| Task item |
Line by line, return the material below exactly as it reads.

| Excerpted data |
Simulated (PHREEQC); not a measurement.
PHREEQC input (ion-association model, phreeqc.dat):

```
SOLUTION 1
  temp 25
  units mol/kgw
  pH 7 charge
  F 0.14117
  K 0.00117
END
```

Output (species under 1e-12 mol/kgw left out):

| Your solution |
Simulated (PHREEQC); not a measurement.
PHREEQC input (ion-association model, phreeqc.dat):

```
SOLUTION 1
  temp 25
  units mol/kgw
  pH 7 charge
  F 0.14117
  K 0.00117
END
```

Output (species under 1e-12 mol/kgw left out):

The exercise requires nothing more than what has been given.